Action item |
Transcribe each line below word for word.

Available data |
****************

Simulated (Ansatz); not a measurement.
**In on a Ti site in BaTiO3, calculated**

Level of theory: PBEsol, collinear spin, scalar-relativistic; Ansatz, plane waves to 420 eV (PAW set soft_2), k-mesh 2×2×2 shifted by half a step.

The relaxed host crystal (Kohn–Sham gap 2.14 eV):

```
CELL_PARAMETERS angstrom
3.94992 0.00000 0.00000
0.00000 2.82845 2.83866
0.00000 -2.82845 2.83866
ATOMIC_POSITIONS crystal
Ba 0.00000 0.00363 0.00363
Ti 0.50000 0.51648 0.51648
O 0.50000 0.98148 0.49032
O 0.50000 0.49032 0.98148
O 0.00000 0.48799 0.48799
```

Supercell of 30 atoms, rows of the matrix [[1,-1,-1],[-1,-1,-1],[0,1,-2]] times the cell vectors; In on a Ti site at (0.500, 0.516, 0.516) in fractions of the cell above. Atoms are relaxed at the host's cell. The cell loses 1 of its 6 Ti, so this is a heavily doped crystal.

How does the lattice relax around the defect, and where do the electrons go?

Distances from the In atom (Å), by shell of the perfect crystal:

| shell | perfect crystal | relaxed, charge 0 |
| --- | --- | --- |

****************

Problem solution |
Simulated (Ansatz); not a measurement.
**In on a Ti site in BaTiO3, calculated**

Level of theory: PBEsol, collinear spin, scalar-relativistic; Ansatz, plane waves to 420 eV (PAW set soft_2), k-mesh 2×2×2 shifted by half a step.

The relaxed host crystal (Kohn–Sham gap 2.14 eV):

```
CELL_PARAMETERS angstrom
3.94992 0.00000 0.00000
0.00000 2.82845 2.83866
0.00000 -2.82845 2.83866
ATOMIC_POSITIONS crystal
Ba 0.00000 0.00363 0.00363
Ti 0.50000 0.51648 0.51648
O 0.50000 0.98148 0.49032
O 0.50000 0.49032 0.98148
O 0.00000 0.48799 0.48799
```

Supercell of 30 atoms, rows of the matrix [[1,-1,-1],[-1,-1,-1],[0,1,-2]] times the cell vectors; In on a Ti site at (0.500, 0.516, 0.516) in fractions of the cell above. Atoms are relaxed at the host's cell. The cell loses 1 of its 6 Ti, so this is a heavily doped crystal.

How does the lattice relax around the defect, and where do the electrons go?

Distances from the In atom (Å), by shell of the perfect crystal:

| shell | perfect crystal | relaxed, charge 0 |
| --- | --- | --- |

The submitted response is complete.